##### EXTRACTED DATA

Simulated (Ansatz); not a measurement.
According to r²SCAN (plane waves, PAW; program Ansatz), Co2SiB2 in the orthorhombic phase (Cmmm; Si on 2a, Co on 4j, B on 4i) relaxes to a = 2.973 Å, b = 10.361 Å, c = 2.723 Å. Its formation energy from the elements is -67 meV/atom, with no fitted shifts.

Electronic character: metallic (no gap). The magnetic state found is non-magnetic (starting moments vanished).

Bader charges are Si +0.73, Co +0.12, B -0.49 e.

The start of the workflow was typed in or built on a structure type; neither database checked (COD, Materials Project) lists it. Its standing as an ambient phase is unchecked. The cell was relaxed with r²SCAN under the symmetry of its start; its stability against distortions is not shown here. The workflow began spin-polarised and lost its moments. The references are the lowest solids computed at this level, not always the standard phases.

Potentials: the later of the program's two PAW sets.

##########

_REQUIREMENT_.
Begin at the top of the listing above and set down each line exactly. Stop after the line that contains "The start of".

_EXPECTED ANSWER_.
Simulated (Ansatz); not a measurement.
According to r²SCAN (plane waves, PAW; program Ansatz), Co2SiB2 in the orthorhombic phase (Cmmm; Si on 2a, Co on 4j, B on 4i) relaxes to a = 2.973 Å, b = 10.361 Å, c = 2.723 Å. Its formation energy from the elements is -67 meV/atom, with no fitted shifts.

Electronic character: metallic (no gap). The magnetic state found is non-magnetic (starting moments vanished).

Bader charges are Si +0.73, Co +0.12, B -0.49 e.

The start of the workflow was typed in or built on a structure type; neither database checked (COD, Materials Project) lists it. Its standing as an ambient phase is unchecked. The cell was relaxed with r²SCAN under the symmetry of its start; its stability against distortions is not shown here. The workflow began spin-polarised and lost its moments. The references are the lowest solids computed at this level, not always the standard phases.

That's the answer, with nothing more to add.